LISTED RECORDS:
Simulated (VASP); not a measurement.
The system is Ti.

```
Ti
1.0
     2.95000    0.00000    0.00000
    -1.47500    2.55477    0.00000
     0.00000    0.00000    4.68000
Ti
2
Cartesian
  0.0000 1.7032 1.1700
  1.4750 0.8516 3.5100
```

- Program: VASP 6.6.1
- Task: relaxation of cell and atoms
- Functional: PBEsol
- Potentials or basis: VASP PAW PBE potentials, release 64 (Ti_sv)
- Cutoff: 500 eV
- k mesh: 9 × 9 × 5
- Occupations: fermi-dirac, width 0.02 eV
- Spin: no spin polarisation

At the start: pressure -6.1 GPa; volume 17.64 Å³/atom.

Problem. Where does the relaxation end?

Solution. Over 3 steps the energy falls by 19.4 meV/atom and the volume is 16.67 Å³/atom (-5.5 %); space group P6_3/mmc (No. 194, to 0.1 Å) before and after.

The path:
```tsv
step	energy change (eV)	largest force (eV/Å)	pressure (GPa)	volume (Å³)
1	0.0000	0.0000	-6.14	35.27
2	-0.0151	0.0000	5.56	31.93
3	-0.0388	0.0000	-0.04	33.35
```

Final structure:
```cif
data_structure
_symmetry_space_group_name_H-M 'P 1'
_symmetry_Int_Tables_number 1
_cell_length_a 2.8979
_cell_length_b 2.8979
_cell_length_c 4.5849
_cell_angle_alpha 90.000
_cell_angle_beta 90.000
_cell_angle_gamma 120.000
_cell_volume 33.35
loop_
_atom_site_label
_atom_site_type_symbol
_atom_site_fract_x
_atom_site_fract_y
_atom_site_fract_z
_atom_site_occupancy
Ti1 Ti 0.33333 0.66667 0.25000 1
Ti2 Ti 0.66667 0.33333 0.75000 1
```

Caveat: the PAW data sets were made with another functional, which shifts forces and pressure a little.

BRIEF: Retype the records above exactly, from their first line through the line that contains "- Cutoff: 500 eV", and stop there.

ANSWER AREA:
Simulated (VASP); not a measurement.
The system is Ti.

```
Ti
1.0
     2.95000    0.00000    0.00000
    -1.47500    2.55477    0.00000
     0.00000    0.00000    4.68000
Ti
2
Cartesian
  0.0000 1.7032 1.1700
  1.4750 0.8516 3.5100
```

- Program: VASP 6.6.1
- Task: relaxation of cell and atoms
- Functional: PBEsol
- Potentials or basis: VASP PAW PBE potentials, release 64 (Ti_sv)
- Cutoff: 500 eV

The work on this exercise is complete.